[Recorded data — start]
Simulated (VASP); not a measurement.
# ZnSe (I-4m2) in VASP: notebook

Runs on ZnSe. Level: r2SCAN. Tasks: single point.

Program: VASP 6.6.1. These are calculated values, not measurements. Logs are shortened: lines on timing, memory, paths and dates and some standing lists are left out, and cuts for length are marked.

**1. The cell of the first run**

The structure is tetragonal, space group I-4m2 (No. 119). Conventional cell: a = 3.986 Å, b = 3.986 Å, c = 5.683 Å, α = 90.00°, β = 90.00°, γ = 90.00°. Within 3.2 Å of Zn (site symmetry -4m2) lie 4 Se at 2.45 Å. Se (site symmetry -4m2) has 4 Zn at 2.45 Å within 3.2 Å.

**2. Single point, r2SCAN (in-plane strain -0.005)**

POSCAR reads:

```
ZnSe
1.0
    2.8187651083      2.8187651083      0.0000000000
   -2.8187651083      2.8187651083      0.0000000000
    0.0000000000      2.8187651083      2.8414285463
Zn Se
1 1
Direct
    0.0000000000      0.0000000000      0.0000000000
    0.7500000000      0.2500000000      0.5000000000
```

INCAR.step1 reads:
[Recorded data — finish]

• _Task item_: Beginning at the top of the entries above, output each line exactly, and end with the line in which "Runs on ZnSe." appears.

• _Task output_:
Simulated (VASP); not a measurement.
# ZnSe (I-4m2) in VASP: notebook

Runs on ZnSe. Level: r2SCAN. Tasks: single point.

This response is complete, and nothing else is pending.